■ Assignment: Restate word for word the lines in the listing below, starting at the line containing "Se17 (0.1958, 0.6190, 0.6053)" and ending at the line containing "-2.23 | 0.20 |", both included; leave out the rest.

[Source data Boundary: Start]

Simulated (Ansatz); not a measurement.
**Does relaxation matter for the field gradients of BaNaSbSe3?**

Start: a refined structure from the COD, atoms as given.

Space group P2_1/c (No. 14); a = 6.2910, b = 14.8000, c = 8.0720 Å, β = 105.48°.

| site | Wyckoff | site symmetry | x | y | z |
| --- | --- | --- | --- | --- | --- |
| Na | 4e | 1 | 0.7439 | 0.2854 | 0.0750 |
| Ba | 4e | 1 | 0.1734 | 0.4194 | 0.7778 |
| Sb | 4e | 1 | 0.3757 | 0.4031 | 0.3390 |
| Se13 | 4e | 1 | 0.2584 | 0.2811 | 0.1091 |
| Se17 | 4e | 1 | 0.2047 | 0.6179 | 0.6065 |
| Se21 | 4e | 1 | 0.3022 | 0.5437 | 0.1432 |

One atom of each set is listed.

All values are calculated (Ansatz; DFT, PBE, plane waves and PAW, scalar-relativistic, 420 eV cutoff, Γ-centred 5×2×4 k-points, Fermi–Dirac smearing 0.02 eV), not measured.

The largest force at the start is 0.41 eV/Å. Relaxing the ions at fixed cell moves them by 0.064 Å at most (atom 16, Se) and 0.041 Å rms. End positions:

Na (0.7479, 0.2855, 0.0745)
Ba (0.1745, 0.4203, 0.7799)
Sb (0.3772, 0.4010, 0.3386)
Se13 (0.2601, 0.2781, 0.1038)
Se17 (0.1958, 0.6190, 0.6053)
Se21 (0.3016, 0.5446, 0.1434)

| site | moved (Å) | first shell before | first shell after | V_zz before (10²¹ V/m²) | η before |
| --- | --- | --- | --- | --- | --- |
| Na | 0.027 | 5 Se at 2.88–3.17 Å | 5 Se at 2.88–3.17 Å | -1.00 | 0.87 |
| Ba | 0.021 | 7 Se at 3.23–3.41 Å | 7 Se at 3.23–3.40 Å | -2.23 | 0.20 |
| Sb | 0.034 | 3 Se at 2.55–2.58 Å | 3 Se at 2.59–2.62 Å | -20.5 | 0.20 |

[Source data Boundary: End]

■ Response box:
Se17 (0.1958, 0.6190, 0.6053)
Se21 (0.3016, 0.5446, 0.1434)

| site | moved (Å) | first shell before | first shell after | V_zz before (10²¹ V/m²) | η before |
| --- | --- | --- | --- | --- | --- |
| Na | 0.027 | 5 Se at 2.88–3.17 Å | 5 Se at 2.88–3.17 Å | -1.00 | 0.87 |
| Ba | 0.021 | 7 Se at 3.23–3.41 Å | 7 Se at 3.23–3.40 Å | -2.23 | 0.20 |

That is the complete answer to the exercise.